### Given information:
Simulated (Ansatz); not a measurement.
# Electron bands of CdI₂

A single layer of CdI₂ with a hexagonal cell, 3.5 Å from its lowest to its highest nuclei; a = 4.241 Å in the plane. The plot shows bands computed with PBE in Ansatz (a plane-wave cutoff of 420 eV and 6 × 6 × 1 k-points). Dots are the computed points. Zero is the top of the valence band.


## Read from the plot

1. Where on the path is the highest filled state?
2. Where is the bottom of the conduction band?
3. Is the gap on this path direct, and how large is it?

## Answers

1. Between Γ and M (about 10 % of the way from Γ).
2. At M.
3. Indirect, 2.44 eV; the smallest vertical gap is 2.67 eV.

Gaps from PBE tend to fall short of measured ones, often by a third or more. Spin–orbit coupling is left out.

### Task item:
Starting at the line above that contains "3. Is the gap", repeat each line exactly up to and including the line that contains "3. Indirect, 2.44", and stop there.

### Written solution:
3. Is the gap on this path direct, and how large is it?

## Answers

1. Between Γ and M (about 10 % of the way from Γ).
2. At M.
3. Indirect, 2.44 eV; the smallest vertical gap is 2.67 eV.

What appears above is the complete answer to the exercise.